◆ Work item: Reproduce every record precisely, leaving no line out.

........
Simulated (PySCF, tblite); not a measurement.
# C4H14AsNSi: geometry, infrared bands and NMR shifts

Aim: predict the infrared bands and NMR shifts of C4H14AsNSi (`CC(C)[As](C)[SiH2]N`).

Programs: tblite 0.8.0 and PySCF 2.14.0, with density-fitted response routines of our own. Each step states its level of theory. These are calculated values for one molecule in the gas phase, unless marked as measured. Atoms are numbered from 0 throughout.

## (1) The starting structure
........

◆ Answer space:
Simulated (PySCF, tblite); not a measurement.
# C4H14AsNSi: geometry, infrared bands and NMR shifts

Aim: predict the infrared bands and NMR shifts of C4H14AsNSi (`CC(C)[As](C)[SiH2]N`).

Programs: tblite 0.8.0 and PySCF 2.14.0, with density-fitted response routines of our own. Each step states its level of theory. These are calculated values for one molecule in the gas phase, unless marked as measured. Atoms are numbered from 0 throughout.

## (1) The starting structure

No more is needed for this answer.